Segment Start: Data for review
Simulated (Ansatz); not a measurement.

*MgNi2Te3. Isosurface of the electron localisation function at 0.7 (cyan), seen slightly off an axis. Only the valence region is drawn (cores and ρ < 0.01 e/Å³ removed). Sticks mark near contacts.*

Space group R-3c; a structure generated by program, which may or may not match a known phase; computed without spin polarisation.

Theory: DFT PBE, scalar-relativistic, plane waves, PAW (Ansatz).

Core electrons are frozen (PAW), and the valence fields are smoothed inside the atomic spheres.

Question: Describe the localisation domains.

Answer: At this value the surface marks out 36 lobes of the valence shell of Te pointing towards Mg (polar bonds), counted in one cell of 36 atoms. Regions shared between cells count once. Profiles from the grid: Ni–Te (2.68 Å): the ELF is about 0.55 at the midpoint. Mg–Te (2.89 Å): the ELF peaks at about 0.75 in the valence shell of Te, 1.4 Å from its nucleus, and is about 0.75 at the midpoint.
Segment End: Data for review

All that should appear in the response is the run of lines from the first line of the entries through the line containing "Question: Describe the localisation domains.", copied exactly.

Answer area:
Simulated (Ansatz); not a measurement.

*MgNi2Te3. Isosurface of the electron localisation function at 0.7 (cyan), seen slightly off an axis. Only the valence region is drawn (cores and ρ < 0.01 e/Å³ removed). Sticks mark near contacts.*

Space group R-3c; a structure generated by program, which may or may not match a known phase; computed without spin polarisation.

Theory: DFT PBE, scalar-relativistic, plane waves, PAW (Ansatz).

Core electrons are frozen (PAW), and the valence fields are smoothed inside the atomic spheres.

Question: Describe the localisation domains.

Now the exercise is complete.